ACTION ITEM →
Return exactly and only these lines: the first of the listing through the one containing "showing the fit.".

══════════════════════════════
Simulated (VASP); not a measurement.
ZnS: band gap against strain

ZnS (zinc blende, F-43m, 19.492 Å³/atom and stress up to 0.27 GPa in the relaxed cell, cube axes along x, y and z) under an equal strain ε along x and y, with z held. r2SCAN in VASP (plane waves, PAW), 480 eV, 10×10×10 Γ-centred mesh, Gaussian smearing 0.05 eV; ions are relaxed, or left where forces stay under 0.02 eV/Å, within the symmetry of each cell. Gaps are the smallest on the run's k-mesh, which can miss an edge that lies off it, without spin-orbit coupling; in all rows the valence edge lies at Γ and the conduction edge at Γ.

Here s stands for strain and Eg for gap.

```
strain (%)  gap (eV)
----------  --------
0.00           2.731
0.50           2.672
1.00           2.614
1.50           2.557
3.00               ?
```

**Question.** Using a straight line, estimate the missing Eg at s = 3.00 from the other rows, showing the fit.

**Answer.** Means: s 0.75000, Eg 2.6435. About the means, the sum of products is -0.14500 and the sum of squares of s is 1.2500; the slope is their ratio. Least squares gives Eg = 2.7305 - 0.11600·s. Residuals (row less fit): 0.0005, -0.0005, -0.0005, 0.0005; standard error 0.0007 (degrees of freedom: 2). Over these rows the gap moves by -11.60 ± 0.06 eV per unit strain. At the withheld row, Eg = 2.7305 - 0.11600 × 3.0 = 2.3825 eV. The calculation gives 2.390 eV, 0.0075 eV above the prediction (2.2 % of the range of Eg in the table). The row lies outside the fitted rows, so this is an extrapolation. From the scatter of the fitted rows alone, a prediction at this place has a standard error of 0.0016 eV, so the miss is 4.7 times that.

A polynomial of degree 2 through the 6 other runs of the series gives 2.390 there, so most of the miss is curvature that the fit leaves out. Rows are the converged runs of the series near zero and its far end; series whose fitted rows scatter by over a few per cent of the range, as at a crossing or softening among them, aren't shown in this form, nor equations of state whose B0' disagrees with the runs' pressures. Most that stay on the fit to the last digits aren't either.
══════════════════════════════

WORKED SOLUTION →
Simulated (VASP); not a measurement.
ZnS: band gap against strain

ZnS (zinc blende, F-43m, 19.492 Å³/atom and stress up to 0.27 GPa in the relaxed cell, cube axes along x, y and z) under an equal strain ε along x and y, with z held. r2SCAN in VASP (plane waves, PAW), 480 eV, 10×10×10 Γ-centred mesh, Gaussian smearing 0.05 eV; ions are relaxed, or left where forces stay under 0.02 eV/Å, within the symmetry of each cell. Gaps are the smallest on the run's k-mesh, which can miss an edge that lies off it, without spin-orbit coupling; in all rows the valence edge lies at Γ and the conduction edge at Γ.

Here s stands for strain and Eg for gap.

```
strain (%)  gap (eV)
----------  --------
0.00           2.731
0.50           2.672
1.00           2.614
1.50           2.557
3.00               ?
```

**Question.** Using a straight line, estimate the missing Eg at s = 3.00 from the other rows, showing the fit.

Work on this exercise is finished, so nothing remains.